§ §

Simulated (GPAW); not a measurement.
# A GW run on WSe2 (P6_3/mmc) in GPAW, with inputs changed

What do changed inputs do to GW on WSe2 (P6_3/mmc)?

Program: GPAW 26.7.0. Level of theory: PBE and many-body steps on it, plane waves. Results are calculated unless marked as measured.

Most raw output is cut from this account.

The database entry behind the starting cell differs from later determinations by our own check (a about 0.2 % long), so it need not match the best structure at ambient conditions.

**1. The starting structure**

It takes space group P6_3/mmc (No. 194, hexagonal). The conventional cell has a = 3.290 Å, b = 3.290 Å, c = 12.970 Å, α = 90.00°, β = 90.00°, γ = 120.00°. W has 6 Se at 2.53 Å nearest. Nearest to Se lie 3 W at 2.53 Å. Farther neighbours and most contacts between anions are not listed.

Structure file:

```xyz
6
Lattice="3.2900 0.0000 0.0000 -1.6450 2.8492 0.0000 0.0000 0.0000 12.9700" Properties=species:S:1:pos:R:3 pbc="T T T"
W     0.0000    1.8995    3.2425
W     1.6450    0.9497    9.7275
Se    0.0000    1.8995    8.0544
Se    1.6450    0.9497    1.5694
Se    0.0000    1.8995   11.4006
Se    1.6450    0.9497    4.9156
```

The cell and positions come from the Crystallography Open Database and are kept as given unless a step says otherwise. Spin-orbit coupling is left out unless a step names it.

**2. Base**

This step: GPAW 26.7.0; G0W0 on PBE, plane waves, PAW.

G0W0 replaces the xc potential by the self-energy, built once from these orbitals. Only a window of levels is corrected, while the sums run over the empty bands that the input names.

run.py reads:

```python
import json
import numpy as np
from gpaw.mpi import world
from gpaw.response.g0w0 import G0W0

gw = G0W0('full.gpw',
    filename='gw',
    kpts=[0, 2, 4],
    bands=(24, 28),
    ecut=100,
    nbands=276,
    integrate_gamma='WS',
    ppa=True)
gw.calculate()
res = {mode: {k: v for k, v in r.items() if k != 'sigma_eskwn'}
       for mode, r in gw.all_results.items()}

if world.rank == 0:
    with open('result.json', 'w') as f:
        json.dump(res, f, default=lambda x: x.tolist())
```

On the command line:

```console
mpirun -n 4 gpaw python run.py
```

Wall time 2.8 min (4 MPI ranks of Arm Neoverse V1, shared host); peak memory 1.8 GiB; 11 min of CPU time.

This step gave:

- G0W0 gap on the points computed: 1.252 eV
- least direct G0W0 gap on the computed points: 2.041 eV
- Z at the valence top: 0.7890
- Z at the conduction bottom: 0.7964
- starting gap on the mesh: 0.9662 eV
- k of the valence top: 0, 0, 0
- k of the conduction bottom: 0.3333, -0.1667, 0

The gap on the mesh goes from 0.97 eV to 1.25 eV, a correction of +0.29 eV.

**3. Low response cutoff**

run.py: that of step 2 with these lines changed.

§ §

◆ Assignment: Repeat the material word for word from its opening line up to and including the line containing "Most raw output is cut from this account.".

◆ Response area:
Simulated (GPAW); not a measurement.
# A GW run on WSe2 (P6_3/mmc) in GPAW, with inputs changed

What do changed inputs do to GW on WSe2 (P6_3/mmc)?

Program: GPAW 26.7.0. Level of theory: PBE and many-body steps on it, plane waves. Results are calculated unless marked as measured.

Most raw output is cut from this account.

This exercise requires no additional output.